Stored data:
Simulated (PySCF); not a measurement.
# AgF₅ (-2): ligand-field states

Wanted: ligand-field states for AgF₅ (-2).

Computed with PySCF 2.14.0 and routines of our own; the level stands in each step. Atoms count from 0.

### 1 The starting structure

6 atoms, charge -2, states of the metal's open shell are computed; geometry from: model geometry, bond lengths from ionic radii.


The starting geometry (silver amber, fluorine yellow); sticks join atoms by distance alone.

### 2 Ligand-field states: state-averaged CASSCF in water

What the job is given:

Activity: Retype the entries word for word.

Exercise answer:
Simulated (PySCF); not a measurement.
# AgF₅ (-2): ligand-field states

Wanted: ligand-field states for AgF₅ (-2).

Computed with PySCF 2.14.0 and routines of our own; the level stands in each step. Atoms count from 0.

### 1 The starting structure

6 atoms, charge -2, states of the metal's open shell are computed; geometry from: model geometry, bond lengths from ionic radii.


The starting geometry (silver amber, fluorine yellow); sticks join atoms by distance alone.

### 2 Ligand-field states: state-averaged CASSCF in water

What the job is given:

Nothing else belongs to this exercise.